THE DATA –
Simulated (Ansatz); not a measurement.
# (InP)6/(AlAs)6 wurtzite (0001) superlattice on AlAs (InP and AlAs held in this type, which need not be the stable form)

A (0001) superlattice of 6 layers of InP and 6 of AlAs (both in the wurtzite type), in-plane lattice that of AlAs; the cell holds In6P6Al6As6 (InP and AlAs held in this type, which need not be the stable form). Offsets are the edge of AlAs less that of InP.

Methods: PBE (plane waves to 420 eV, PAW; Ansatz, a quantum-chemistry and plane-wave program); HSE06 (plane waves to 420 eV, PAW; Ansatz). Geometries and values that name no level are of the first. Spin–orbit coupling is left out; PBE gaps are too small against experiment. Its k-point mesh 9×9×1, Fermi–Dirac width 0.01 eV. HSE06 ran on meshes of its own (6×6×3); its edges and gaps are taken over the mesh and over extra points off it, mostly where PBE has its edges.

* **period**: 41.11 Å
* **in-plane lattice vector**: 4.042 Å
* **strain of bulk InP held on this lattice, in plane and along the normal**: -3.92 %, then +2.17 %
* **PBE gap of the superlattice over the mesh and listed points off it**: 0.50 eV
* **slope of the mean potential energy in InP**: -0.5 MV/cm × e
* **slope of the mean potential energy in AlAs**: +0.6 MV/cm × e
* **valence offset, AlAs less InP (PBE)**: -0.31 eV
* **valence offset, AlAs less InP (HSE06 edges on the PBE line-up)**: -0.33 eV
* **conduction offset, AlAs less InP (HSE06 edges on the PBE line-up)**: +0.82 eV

WORK ORDER –
What you should output is every line of the records above, from the first through the line containing "A (0001) superlattice", unchanged.

EXERCISE RESPONSE –
Simulated (Ansatz); not a measurement.
# (InP)6/(AlAs)6 wurtzite (0001) superlattice on AlAs (InP and AlAs held in this type, which need not be the stable form)

A (0001) superlattice of 6 layers of InP and 6 of AlAs (both in the wurtzite type), in-plane lattice that of AlAs; the cell holds In6P6Al6As6 (InP and AlAs held in this type, which need not be the stable form). Offsets are the edge of AlAs less that of InP.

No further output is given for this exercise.